* Provided data:
+--
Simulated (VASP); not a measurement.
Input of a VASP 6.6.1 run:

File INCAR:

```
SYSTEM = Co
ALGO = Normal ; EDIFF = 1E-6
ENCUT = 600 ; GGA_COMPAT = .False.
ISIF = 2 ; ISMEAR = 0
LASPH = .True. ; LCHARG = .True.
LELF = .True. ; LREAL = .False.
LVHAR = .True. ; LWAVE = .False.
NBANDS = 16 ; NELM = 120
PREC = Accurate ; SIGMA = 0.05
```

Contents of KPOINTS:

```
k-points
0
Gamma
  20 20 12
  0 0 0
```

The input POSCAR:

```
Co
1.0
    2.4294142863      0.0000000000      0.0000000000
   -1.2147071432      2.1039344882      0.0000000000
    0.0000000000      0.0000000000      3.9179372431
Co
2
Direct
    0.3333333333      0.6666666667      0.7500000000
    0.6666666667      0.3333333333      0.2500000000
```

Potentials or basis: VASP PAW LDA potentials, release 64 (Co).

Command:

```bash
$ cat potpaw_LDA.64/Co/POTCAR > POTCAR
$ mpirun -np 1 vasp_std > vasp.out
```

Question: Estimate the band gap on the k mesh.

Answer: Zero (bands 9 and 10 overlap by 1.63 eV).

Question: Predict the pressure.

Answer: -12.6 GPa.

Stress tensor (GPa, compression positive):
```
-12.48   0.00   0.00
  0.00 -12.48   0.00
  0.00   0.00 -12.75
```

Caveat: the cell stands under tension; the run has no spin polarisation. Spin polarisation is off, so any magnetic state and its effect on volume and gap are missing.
+--

* Work instruction: Return exactly, and only, the lines from the start of the listing through the line with "Question: Estimate the".

* Worked solution:
Simulated (VASP); not a measurement.
Input of a VASP 6.6.1 run:

File INCAR:

```
SYSTEM = Co
ALGO = Normal ; EDIFF = 1E-6
ENCUT = 600 ; GGA_COMPAT = .False.
ISIF = 2 ; ISMEAR = 0
LASPH = .True. ; LCHARG = .True.
LELF = .True. ; LREAL = .False.
LVHAR = .True. ; LWAVE = .False.
NBANDS = 16 ; NELM = 120
PREC = Accurate ; SIGMA = 0.05
```

Contents of KPOINTS:

```
k-points
0
Gamma
  20 20 12
  0 0 0
```

The input POSCAR:

```
Co
1.0
    2.4294142863      0.0000000000      0.0000000000
   -1.2147071432      2.1039344882      0.0000000000
    0.0000000000      0.0000000000      3.9179372431
Co
2
Direct
    0.3333333333      0.6666666667      0.7500000000
    0.6666666667      0.3333333333      0.2500000000
```

Potentials or basis: VASP PAW LDA potentials, release 64 (Co).

Command:

```bash
$ cat potpaw_LDA.64/Co/POTCAR > POTCAR
$ mpirun -np 1 vasp_std > vasp.out
```

Question: Estimate the band gap on the k mesh.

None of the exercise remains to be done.